**Required action**
All of the data is to be set down again without alteration.

**Supplied material**
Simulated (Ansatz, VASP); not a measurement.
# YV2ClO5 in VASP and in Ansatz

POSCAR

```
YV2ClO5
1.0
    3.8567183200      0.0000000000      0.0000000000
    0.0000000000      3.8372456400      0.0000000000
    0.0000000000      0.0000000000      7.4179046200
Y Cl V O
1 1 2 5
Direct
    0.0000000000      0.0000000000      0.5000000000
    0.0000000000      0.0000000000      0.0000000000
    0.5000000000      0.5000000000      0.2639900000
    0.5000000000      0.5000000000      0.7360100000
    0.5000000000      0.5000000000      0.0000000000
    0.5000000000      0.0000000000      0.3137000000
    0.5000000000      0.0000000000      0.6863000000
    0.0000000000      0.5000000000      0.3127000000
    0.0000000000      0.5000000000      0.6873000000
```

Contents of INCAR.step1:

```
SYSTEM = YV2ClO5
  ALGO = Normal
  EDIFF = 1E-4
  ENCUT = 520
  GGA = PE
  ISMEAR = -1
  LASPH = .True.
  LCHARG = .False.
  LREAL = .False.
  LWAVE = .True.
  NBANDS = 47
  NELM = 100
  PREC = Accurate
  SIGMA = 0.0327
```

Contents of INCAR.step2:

**Your response**
Simulated (Ansatz, VASP); not a measurement.
# YV2ClO5 in VASP and in Ansatz

POSCAR

```
YV2ClO5
1.0
    3.8567183200      0.0000000000      0.0000000000
    0.0000000000      3.8372456400      0.0000000000
    0.0000000000      0.0000000000      7.4179046200
Y Cl V O
1 1 2 5
Direct
    0.0000000000      0.0000000000      0.5000000000
    0.0000000000      0.0000000000      0.0000000000
    0.5000000000      0.5000000000      0.2639900000
    0.5000000000      0.5000000000      0.7360100000
    0.5000000000      0.5000000000      0.0000000000
    0.5000000000      0.0000000000      0.3137000000
    0.5000000000      0.0000000000      0.6863000000
    0.0000000000      0.5000000000      0.3127000000
    0.0000000000      0.5000000000      0.6873000000
```

Contents of INCAR.step1:

```
SYSTEM = YV2ClO5
  ALGO = Normal
  EDIFF = 1E-4
  ENCUT = 520
  GGA = PE
  ISMEAR = -1
  LASPH = .True.
  LCHARG = .False.
  LREAL = .False.
  LWAVE = .True.
  NBANDS = 47
  NELM = 100
  PREC = Accurate
  SIGMA = 0.0327
```

Contents of INCAR.step2:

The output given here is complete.